- WORK INSTRUCTION
The whole listing below is to be output exactly, with no line skipped.

- RECORDS PROVIDED
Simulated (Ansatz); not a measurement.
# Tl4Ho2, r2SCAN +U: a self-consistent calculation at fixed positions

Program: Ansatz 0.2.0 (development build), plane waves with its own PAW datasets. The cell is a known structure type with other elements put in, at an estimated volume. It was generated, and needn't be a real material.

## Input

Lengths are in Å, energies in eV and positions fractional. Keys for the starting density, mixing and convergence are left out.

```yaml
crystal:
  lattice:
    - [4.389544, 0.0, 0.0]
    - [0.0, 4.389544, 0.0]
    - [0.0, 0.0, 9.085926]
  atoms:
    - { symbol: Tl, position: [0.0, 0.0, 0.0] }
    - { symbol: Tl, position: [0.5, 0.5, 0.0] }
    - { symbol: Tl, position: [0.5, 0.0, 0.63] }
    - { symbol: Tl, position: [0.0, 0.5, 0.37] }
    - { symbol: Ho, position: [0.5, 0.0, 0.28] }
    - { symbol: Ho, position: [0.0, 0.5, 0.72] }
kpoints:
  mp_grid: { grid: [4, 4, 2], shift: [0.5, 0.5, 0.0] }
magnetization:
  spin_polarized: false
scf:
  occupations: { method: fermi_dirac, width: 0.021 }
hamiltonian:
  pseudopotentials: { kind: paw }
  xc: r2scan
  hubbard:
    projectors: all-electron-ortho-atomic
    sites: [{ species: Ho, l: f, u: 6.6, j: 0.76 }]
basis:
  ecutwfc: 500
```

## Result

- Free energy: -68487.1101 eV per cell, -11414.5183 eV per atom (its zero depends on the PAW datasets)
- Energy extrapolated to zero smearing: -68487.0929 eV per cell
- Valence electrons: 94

- SOLUTION
Simulated (Ansatz); not a measurement.
# Tl4Ho2, r2SCAN +U: a self-consistent calculation at fixed positions

Program: Ansatz 0.2.0 (development build), plane waves with its own PAW datasets. The cell is a known structure type with other elements put in, at an estimated volume. It was generated, and needn't be a real material.

## Input

Lengths are in Å, energies in eV and positions fractional. Keys for the starting density, mixing and convergence are left out.

```yaml
crystal:
  lattice:
    - [4.389544, 0.0, 0.0]
    - [0.0, 4.389544, 0.0]
    - [0.0, 0.0, 9.085926]
  atoms:
    - { symbol: Tl, position: [0.0, 0.0, 0.0] }
    - { symbol: Tl, position: [0.5, 0.5, 0.0] }
    - { symbol: Tl, position: [0.5, 0.0, 0.63] }
    - { symbol: Tl, position: [0.0, 0.5, 0.37] }
    - { symbol: Ho, position: [0.5, 0.0, 0.28] }
    - { symbol: Ho, position: [0.0, 0.5, 0.72] }
kpoints:
  mp_grid: { grid: [4, 4, 2], shift: [0.5, 0.5, 0.0] }
magnetization:
  spin_polarized: false
scf:
  occupations: { method: fermi_dirac, width: 0.021 }
hamiltonian:
  pseudopotentials: { kind: paw }
  xc: r2scan
  hubbard:
    projectors: all-electron-ortho-atomic
    sites: [{ species: Ho, l: f, u: 6.6, j: 0.76 }]
basis:
  ecutwfc: 500
```

## Result

- Free energy: -68487.1101 eV per cell, -11414.5183 eV per atom (its zero depends on the PAW datasets)
- Energy extrapolated to zero smearing: -68487.0929 eV per cell
- Valence electrons: 94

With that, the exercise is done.